DATASET EXCERPTS =
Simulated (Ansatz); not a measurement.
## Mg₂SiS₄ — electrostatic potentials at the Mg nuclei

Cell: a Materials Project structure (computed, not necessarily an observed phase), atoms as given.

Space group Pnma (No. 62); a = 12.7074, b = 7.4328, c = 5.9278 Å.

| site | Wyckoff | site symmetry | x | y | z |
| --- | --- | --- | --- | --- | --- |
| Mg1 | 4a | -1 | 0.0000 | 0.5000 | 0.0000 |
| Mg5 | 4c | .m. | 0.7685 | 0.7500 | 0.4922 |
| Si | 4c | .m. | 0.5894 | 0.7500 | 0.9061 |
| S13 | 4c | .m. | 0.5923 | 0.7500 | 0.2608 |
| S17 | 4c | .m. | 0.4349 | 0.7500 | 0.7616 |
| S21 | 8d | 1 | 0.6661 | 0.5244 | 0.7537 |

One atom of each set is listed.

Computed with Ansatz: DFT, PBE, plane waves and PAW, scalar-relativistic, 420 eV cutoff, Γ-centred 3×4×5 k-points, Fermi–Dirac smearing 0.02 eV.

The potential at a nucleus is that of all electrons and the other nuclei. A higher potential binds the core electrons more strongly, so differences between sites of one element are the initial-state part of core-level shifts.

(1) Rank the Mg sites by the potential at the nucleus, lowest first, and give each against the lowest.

REQUIRED ACTION = Give again exactly, and only, the lines above starting at the one with "0.5244 | 0.7537 |" and ending at the one with "Computed with Ansatz: DFT, PBE, plane".

WRITTEN SOLUTION =
| S21 | 8d | 1 | 0.6661 | 0.5244 | 0.7537 |

One atom of each set is listed.

Computed with Ansatz: DFT, PBE, plane waves and PAW, scalar-relativistic, 420 eV cutoff, Γ-centred 3×4×5 k-points, Fermi–Dirac smearing 0.02 eV.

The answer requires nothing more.